How does the data below read from its first line through the line containing "4.30 bohr |"? Print those lines exactly.

- - - - - - -

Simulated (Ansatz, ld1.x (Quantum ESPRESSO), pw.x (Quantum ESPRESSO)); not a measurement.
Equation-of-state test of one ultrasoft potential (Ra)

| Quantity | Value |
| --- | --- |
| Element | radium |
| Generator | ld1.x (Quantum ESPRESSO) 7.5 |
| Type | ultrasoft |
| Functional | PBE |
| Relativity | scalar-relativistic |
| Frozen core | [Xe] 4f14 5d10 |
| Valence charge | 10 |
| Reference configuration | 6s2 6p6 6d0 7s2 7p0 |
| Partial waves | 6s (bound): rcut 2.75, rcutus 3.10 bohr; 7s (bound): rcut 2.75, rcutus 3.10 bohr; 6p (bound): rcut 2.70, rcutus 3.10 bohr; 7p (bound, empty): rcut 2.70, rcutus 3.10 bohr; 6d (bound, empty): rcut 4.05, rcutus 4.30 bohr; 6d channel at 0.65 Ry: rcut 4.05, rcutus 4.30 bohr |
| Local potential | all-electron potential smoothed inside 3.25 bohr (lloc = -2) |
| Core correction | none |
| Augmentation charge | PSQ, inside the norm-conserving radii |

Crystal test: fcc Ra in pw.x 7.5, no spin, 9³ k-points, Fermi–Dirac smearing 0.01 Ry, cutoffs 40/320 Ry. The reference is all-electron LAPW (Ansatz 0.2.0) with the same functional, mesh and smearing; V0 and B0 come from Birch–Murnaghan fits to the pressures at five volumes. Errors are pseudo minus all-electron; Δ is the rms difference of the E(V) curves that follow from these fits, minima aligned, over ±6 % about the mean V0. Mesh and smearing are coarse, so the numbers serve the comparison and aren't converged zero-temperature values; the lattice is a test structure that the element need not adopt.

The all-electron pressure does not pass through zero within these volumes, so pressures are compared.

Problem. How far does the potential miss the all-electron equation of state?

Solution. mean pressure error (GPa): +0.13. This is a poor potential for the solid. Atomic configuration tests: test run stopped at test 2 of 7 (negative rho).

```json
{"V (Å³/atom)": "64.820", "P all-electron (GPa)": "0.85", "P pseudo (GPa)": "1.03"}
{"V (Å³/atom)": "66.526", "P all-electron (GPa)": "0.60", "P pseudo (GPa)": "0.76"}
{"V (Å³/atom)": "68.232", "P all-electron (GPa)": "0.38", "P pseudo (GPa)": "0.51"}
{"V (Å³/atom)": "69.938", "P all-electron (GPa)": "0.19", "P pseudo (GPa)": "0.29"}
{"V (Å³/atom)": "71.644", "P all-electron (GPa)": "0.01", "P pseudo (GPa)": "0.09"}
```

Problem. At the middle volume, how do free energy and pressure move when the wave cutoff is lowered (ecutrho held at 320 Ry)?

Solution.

- - - - - - -

*EXERCISE RESPONSE*.
Simulated (Ansatz, ld1.x (Quantum ESPRESSO), pw.x (Quantum ESPRESSO)); not a measurement.
Equation-of-state test of one ultrasoft potential (Ra)

| Quantity | Value |
| --- | --- |
| Element | radium |
| Generator | ld1.x (Quantum ESPRESSO) 7.5 |
| Type | ultrasoft |
| Functional | PBE |
| Relativity | scalar-relativistic |
| Frozen core | [Xe] 4f14 5d10 |
| Valence charge | 10 |
| Reference configuration | 6s2 6p6 6d0 7s2 7p0 |
| Partial waves | 6s (bound): rcut 2.75, rcutus 3.10 bohr; 7s (bound): rcut 2.75, rcutus 3.10 bohr; 6p (bound): rcut 2.70, rcutus 3.10 bohr; 7p (bound, empty): rcut 2.70, rcutus 3.10 bohr; 6d (bound, empty): rcut 4.05, rcutus 4.30 bohr; 6d channel at 0.65 Ry: rcut 4.05, rcutus 4.30 bohr |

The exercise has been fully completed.